== Raw data ==

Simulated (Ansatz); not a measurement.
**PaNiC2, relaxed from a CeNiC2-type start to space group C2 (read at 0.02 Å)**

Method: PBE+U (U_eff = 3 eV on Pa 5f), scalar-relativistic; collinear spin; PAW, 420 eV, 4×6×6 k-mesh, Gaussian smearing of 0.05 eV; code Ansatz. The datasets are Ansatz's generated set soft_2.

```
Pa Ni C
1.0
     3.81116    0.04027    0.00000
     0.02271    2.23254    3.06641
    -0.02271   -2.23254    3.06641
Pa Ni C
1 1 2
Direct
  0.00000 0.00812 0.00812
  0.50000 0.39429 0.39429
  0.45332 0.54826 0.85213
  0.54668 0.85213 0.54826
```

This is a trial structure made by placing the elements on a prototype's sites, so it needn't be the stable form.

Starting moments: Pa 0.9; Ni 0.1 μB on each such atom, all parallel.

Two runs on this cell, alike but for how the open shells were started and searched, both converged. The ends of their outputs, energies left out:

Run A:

===

#### Task item:
A word-for-word restatement of the data above is required.

#### Answer section:
Simulated (Ansatz); not a measurement.
**PaNiC2, relaxed from a CeNiC2-type start to space group C2 (read at 0.02 Å)**

Method: PBE+U (U_eff = 3 eV on Pa 5f), scalar-relativistic; collinear spin; PAW, 420 eV, 4×6×6 k-mesh, Gaussian smearing of 0.05 eV; code Ansatz. The datasets are Ansatz's generated set soft_2.

```
Pa Ni C
1.0
     3.81116    0.04027    0.00000
     0.02271    2.23254    3.06641
    -0.02271   -2.23254    3.06641
Pa Ni C
1 1 2
Direct
  0.00000 0.00812 0.00812
  0.50000 0.39429 0.39429
  0.45332 0.54826 0.85213
  0.54668 0.85213 0.54826
```

This is a trial structure made by placing the elements on a prototype's sites, so it needn't be the stable form.

Starting moments: Pa 0.9; Ni 0.1 μB on each such atom, all parallel.

Two runs on this cell, alike but for how the open shells were started and searched, both converged. The ends of their outputs, energies left out:

Run A:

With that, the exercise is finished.